● Work request
Find the line holding "The density of" in the entries below. Give it again exactly, along with every line after it up to and including the line holding "Within 1 eV".

○ ○ ○ ○ ○ ○ ○

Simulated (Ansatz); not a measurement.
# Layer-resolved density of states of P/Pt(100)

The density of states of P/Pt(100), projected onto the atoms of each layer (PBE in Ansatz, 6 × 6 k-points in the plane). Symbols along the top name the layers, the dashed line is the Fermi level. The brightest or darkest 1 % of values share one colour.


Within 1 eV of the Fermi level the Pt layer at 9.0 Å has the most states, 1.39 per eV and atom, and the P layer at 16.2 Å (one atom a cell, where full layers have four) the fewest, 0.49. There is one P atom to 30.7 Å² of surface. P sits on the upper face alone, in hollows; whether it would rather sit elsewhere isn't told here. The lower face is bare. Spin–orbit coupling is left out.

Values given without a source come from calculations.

○ ○ ○ ○ ○ ○ ○

● Your response
The density of states of P/Pt(100), projected onto the atoms of each layer (PBE in Ansatz, 6 × 6 k-points in the plane). Symbols along the top name the layers, the dashed line is the Fermi level. The brightest or darkest 1 % of values share one colour.


Within 1 eV of the Fermi level the Pt layer at 9.0 Å has the most states, 1.39 per eV and atom, and the P layer at 16.2 Å (one atom a cell, where full layers have four) the fewest, 0.49. There is one P atom to 30.7 Å² of surface. P sits on the upper face alone, in hollows; whether it would rather sit elsewhere isn't told here. The lower face is bare. Spin–orbit coupling is left out.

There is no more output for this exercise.